-------

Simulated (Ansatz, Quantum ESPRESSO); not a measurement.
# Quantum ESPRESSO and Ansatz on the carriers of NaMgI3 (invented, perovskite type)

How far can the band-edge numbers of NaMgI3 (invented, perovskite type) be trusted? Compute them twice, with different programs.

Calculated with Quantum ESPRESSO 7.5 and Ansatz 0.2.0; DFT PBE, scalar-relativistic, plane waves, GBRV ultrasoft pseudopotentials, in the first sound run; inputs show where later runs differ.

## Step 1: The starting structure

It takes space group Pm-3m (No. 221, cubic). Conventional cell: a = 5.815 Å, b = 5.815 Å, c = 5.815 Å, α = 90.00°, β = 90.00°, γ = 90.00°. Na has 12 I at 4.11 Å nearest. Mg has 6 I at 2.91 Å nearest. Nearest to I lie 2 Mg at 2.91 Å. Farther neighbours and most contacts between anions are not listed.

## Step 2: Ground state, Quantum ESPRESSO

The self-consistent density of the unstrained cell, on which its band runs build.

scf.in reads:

-------

__REQUIREMENT__:
Please repeat each entry exactly as written.

__TASK ANSWER__:
Simulated (Ansatz, Quantum ESPRESSO); not a measurement.
# Quantum ESPRESSO and Ansatz on the carriers of NaMgI3 (invented, perovskite type)

How far can the band-edge numbers of NaMgI3 (invented, perovskite type) be trusted? Compute them twice, with different programs.

Calculated with Quantum ESPRESSO 7.5 and Ansatz 0.2.0; DFT PBE, scalar-relativistic, plane waves, GBRV ultrasoft pseudopotentials, in the first sound run; inputs show where later runs differ.

## Step 1: The starting structure

It takes space group Pm-3m (No. 221, cubic). Conventional cell: a = 5.815 Å, b = 5.815 Å, c = 5.815 Å, α = 90.00°, β = 90.00°, γ = 90.00°. Na has 12 I at 4.11 Å nearest. Mg has 6 I at 2.91 Å nearest. Nearest to I lie 2 Mg at 2.91 Å. Farther neighbours and most contacts between anions are not listed.

## Step 2: Ground state, Quantum ESPRESSO

The self-consistent density of the unstrained cell, on which its band runs build.

scf.in reads:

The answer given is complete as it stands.